━━━━━━━━━━

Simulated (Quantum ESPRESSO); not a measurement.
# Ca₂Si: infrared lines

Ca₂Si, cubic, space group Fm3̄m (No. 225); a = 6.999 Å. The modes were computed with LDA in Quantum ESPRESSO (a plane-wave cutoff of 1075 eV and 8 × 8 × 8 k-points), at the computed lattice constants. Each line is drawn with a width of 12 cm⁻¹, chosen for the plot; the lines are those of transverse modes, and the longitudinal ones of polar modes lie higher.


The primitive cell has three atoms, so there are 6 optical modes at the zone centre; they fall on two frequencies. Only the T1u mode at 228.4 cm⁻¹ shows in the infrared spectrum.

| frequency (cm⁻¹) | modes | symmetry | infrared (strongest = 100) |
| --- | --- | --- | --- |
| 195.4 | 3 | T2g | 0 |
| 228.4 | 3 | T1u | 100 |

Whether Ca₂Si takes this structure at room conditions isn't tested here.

━━━━━━━━━━

(TASK ITEM) Write out the whole listing exactly.

(WRITTEN RESPONSE)
Simulated (Quantum ESPRESSO); not a measurement.
# Ca₂Si: infrared lines

Ca₂Si, cubic, space group Fm3̄m (No. 225); a = 6.999 Å. The modes were computed with LDA in Quantum ESPRESSO (a plane-wave cutoff of 1075 eV and 8 × 8 × 8 k-points), at the computed lattice constants. Each line is drawn with a width of 12 cm⁻¹, chosen for the plot; the lines are those of transverse modes, and the longitudinal ones of polar modes lie higher.


The primitive cell has three atoms, so there are 6 optical modes at the zone centre; they fall on two frequencies. Only the T1u mode at 228.4 cm⁻¹ shows in the infrared spectrum.

| frequency (cm⁻¹) | modes | symmetry | infrared (strongest = 100) |
| --- | --- | --- | --- |
| 195.4 | 3 | T2g | 0 |
| 228.4 | 3 | T1u | 100 |

Whether Ca₂Si takes this structure at room conditions isn't tested here.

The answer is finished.